Give back the data below exactly, with every line kept the same.

(Recorded information)
▼▼▼
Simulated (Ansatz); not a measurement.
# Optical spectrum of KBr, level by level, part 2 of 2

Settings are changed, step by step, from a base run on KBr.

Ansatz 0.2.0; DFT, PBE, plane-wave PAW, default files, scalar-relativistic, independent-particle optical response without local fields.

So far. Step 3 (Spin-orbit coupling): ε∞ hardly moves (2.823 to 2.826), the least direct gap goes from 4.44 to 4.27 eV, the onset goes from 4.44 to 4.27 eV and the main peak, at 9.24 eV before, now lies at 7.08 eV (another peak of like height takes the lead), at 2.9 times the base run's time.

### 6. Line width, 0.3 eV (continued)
▲▲▲

(Problem solution)
Simulated (Ansatz); not a measurement.
# Optical spectrum of KBr, level by level, part 2 of 2

Settings are changed, step by step, from a base run on KBr.

Ansatz 0.2.0; DFT, PBE, plane-wave PAW, default files, scalar-relativistic, independent-particle optical response without local fields.

So far. Step 3 (Spin-orbit coupling): ε∞ hardly moves (2.823 to 2.826), the least direct gap goes from 4.44 to 4.27 eV, the onset goes from 4.44 to 4.27 eV and the main peak, at 9.24 eV before, now lies at 7.08 eV (another peak of like height takes the lead), at 2.9 times the base run's time.

### 6. Line width, 0.3 eV (continued)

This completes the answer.